### EXERCISE
Set down the complete data exactly as it appears below.

== EXCERPTED RECORDS

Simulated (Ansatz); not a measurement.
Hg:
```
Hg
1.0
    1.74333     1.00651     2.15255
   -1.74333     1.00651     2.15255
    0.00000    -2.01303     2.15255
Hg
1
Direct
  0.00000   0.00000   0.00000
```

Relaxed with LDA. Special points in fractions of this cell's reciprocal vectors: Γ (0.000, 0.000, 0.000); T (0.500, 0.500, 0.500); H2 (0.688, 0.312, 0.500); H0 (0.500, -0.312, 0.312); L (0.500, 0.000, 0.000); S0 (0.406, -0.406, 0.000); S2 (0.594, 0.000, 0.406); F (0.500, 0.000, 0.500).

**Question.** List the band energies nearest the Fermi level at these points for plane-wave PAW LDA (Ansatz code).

====

### RESPONSE
Simulated (Ansatz); not a measurement.
Hg:
```
Hg
1.0
    1.74333     1.00651     2.15255
   -1.74333     1.00651     2.15255
    0.00000    -2.01303     2.15255
Hg
1
Direct
  0.00000   0.00000   0.00000
```

Relaxed with LDA. Special points in fractions of this cell's reciprocal vectors: Γ (0.000, 0.000, 0.000); T (0.500, 0.500, 0.500); H2 (0.688, 0.312, 0.500); H0 (0.500, -0.312, 0.312); L (0.500, 0.000, 0.000); S0 (0.406, -0.406, 0.000); S2 (0.594, 0.000, 0.406); F (0.500, 0.000, 0.500).

**Question.** List the band energies nearest the Fermi level at these points for plane-wave PAW LDA (Ansatz code).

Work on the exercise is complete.